## Action item
Please retype the records that appear below, exactly and in full.

## Given entries
============
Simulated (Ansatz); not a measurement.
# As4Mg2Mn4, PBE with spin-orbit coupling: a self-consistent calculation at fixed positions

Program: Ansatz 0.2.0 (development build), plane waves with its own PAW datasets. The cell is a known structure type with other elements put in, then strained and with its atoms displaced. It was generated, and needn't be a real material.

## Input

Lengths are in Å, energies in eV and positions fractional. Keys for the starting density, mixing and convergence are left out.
============

## Written reply
Simulated (Ansatz); not a measurement.
# As4Mg2Mn4, PBE with spin-orbit coupling: a self-consistent calculation at fixed positions

Program: Ansatz 0.2.0 (development build), plane waves with its own PAW datasets. The cell is a known structure type with other elements put in, then strained and with its atoms displaced. It was generated, and needn't be a real material.

## Input

Lengths are in Å, energies in eV and positions fractional. Keys for the starting density, mixing and convergence are left out.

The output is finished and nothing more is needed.